- Supplied information
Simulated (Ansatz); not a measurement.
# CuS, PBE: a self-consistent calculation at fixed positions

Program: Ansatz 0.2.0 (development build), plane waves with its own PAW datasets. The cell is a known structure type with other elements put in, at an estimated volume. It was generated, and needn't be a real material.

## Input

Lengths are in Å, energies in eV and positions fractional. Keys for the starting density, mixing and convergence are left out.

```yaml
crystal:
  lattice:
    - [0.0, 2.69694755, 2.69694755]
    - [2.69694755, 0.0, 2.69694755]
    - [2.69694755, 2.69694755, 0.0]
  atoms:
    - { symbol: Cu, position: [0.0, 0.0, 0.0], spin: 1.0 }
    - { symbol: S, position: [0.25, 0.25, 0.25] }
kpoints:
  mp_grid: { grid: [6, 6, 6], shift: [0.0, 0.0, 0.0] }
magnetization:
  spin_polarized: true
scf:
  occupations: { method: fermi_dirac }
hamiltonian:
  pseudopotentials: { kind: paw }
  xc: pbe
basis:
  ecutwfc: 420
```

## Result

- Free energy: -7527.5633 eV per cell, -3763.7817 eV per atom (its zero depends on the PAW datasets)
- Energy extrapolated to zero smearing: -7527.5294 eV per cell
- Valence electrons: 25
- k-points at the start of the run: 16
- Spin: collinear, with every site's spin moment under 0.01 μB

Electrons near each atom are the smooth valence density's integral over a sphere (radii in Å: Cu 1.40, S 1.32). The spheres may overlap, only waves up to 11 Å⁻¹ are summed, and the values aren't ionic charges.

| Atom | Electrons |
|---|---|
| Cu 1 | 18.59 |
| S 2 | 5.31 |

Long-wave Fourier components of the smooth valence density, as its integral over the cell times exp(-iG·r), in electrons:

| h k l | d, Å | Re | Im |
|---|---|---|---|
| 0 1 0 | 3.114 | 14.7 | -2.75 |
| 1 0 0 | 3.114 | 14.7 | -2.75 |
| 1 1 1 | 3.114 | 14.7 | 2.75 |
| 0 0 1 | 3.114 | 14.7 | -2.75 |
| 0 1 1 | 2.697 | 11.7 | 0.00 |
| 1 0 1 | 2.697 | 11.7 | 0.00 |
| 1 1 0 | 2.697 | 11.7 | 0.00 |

- Activity
A word-for-word copy of the lines above from the one with "Electrons near each" through the one with "S 2 | 5.31 |", inclusive, is the only output wanted.

- Answer section
Electrons near each atom are the smooth valence density's integral over a sphere (radii in Å: Cu 1.40, S 1.32). The spheres may overlap, only waves up to 11 Å⁻¹ are summed, and the values aren't ionic charges.

| Atom | Electrons |
|---|---|
| Cu 1 | 18.59 |
| S 2 | 5.31 |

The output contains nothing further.